REQUIRED ACTION
Once the line containing "Solution. V₀ = 27.33" has been written out, stop; until then, restate each line of the entries below word for word from the first.

___ PROVIDED INFORMATION ___

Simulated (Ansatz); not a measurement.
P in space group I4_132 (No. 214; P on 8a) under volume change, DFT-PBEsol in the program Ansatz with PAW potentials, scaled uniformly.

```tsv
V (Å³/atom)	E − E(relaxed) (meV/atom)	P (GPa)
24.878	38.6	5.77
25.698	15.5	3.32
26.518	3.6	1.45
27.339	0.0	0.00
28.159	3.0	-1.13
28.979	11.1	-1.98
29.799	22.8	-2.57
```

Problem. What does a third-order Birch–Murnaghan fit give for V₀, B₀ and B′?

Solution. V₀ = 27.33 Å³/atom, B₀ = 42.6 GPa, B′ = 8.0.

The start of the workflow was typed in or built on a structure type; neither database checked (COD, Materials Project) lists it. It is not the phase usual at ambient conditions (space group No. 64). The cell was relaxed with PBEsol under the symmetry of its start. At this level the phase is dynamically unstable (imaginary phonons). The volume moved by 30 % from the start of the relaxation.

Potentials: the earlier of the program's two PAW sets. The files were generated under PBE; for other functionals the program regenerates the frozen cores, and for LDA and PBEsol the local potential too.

___

WRITTEN ANSWER
Simulated (Ansatz); not a measurement.
P in space group I4_132 (No. 214; P on 8a) under volume change, DFT-PBEsol in the program Ansatz with PAW potentials, scaled uniformly.

```tsv
V (Å³/atom)	E − E(relaxed) (meV/atom)	P (GPa)
24.878	38.6	5.77
25.698	15.5	3.32
26.518	3.6	1.45
27.339	0.0	0.00
28.159	3.0	-1.13
28.979	11.1	-1.98
29.799	22.8	-2.57
```

Problem. What does a third-order Birch–Murnaghan fit give for V₀, B₀ and B′?

Solution. V₀ = 27.33 Å³/atom, B₀ = 42.6 GPa, B′ = 8.0.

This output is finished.